▬▬▬
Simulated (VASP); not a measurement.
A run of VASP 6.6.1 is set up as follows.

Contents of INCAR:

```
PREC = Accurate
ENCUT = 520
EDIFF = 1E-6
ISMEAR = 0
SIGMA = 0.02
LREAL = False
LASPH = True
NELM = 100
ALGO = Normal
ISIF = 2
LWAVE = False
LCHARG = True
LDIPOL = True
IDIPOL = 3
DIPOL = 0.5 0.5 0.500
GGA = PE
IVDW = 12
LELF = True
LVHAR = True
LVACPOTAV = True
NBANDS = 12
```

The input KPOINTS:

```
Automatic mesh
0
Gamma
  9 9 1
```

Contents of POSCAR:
▬▬▬

**ASSIGNMENT:** All the lines above are to be copied exactly, with none left out.

**RESULT:**
Simulated (VASP); not a measurement.
A run of VASP 6.6.1 is set up as follows.

Contents of INCAR:

```
PREC = Accurate
ENCUT = 520
EDIFF = 1E-6
ISMEAR = 0
SIGMA = 0.02
LREAL = False
LASPH = True
NELM = 100
ALGO = Normal
ISIF = 2
LWAVE = False
LCHARG = True
LDIPOL = True
IDIPOL = 3
DIPOL = 0.5 0.5 0.500
GGA = PE
IVDW = 12
LELF = True
LVHAR = True
LVACPOTAV = True
NBANDS = 12
```

The input KPOINTS:

```
Automatic mesh
0
Gamma
  9 9 1
```

Contents of POSCAR:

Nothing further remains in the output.